◆ Work instruction: Return all the entries. Match them word for word.

• • • • • • •
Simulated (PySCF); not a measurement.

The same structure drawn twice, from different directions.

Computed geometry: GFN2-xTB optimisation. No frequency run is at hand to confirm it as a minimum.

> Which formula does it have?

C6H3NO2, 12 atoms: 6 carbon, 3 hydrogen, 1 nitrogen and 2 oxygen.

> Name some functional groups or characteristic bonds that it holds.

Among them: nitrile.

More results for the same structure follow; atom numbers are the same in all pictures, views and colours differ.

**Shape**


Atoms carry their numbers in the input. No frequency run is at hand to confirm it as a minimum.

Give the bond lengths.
• • • • • • •

◆ Reply:
Simulated (PySCF); not a measurement.

The same structure drawn twice, from different directions.

Computed geometry: GFN2-xTB optimisation. No frequency run is at hand to confirm it as a minimum.

> Which formula does it have?

C6H3NO2, 12 atoms: 6 carbon, 3 hydrogen, 1 nitrogen and 2 oxygen.

> Name some functional groups or characteristic bonds that it holds.

Among them: nitrile.

More results for the same structure follow; atom numbers are the same in all pictures, views and colours differ.

**Shape**


Atoms carry their numbers in the input. No frequency run is at hand to confirm it as a minimum.

Give the bond lengths.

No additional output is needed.